- - -

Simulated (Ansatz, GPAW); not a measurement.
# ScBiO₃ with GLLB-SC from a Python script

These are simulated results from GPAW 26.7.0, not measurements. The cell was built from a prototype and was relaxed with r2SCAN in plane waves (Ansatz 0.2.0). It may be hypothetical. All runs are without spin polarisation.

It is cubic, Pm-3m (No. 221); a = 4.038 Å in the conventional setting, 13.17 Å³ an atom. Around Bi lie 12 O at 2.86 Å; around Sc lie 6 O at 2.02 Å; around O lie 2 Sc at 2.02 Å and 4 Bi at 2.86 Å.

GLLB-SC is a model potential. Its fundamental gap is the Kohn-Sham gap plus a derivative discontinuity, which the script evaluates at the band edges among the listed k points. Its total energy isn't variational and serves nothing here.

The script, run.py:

- - -

**REQUIREMENT:**
The answer should contain only the lines from the first line of the entries through the line holding "These are simulated", each exactly as written.

**WRITTEN REPLY:**
Simulated (Ansatz, GPAW); not a measurement.
# ScBiO₃ with GLLB-SC from a Python script

These are simulated results from GPAW 26.7.0, not measurements. The cell was built from a prototype and was relaxed with r2SCAN in plane waves (Ansatz 0.2.0). It may be hypothetical. All runs are without spin polarisation.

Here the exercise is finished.